Print the data that follows again, keeping every line exact.

● Record extracts:
--------
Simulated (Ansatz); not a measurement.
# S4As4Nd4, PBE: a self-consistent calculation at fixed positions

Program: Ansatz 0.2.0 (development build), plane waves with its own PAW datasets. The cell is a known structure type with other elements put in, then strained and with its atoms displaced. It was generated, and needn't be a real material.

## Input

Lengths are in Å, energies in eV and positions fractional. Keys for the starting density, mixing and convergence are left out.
--------

● Problem solution:
Simulated (Ansatz); not a measurement.
# S4As4Nd4, PBE: a self-consistent calculation at fixed positions

Program: Ansatz 0.2.0 (development build), plane waves with its own PAW datasets. The cell is a known structure type with other elements put in, then strained and with its atoms displaced. It was generated, and needn't be a real material.

## Input

Lengths are in Å, energies in eV and positions fractional. Keys for the starting density, mixing and convergence are left out.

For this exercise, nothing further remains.